[[ ENTRIES SUPPLIED open ]]
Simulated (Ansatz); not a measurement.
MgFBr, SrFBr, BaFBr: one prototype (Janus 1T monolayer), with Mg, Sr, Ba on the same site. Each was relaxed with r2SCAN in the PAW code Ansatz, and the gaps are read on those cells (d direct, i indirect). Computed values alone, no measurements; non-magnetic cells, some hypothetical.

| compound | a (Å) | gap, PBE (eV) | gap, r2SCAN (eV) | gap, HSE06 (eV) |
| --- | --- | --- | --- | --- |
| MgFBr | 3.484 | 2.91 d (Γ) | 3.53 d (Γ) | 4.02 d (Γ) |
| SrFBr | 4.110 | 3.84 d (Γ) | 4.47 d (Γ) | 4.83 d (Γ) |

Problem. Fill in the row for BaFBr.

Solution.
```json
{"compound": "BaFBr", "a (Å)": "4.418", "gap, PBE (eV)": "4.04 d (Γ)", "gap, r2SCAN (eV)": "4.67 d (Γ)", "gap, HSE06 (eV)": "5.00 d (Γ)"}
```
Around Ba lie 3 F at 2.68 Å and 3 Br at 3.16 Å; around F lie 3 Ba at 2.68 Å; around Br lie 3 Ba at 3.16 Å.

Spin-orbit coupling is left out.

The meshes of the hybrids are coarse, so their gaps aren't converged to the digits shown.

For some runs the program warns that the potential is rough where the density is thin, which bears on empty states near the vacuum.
[[ ENTRIES SUPPLIED closed ]]

■ TASK ITEM ■
Beginning at the top of the data, extract each line through the line containing "Spin-orbit coupling is left out." and return those lines exactly, with nothing added.

■ WORKED SOLUTION ■
Simulated (Ansatz); not a measurement.
MgFBr, SrFBr, BaFBr: one prototype (Janus 1T monolayer), with Mg, Sr, Ba on the same site. Each was relaxed with r2SCAN in the PAW code Ansatz, and the gaps are read on those cells (d direct, i indirect). Computed values alone, no measurements; non-magnetic cells, some hypothetical.

| compound | a (Å) | gap, PBE (eV) | gap, r2SCAN (eV) | gap, HSE06 (eV) |
| --- | --- | --- | --- | --- |
| MgFBr | 3.484 | 2.91 d (Γ) | 3.53 d (Γ) | 4.02 d (Γ) |
| SrFBr | 4.110 | 3.84 d (Γ) | 4.47 d (Γ) | 4.83 d (Γ) |

Problem. Fill in the row for BaFBr.

Solution.
```json
{"compound": "BaFBr", "a (Å)": "4.418", "gap, PBE (eV)": "4.04 d (Γ)", "gap, r2SCAN (eV)": "4.67 d (Γ)", "gap, HSE06 (eV)": "5.00 d (Γ)"}
```
Around Ba lie 3 F at 2.68 Å and 3 Br at 3.16 Å; around F lie 3 Ba at 2.68 Å; around Br lie 3 Ba at 3.16 Å.

Spin-orbit coupling is left out.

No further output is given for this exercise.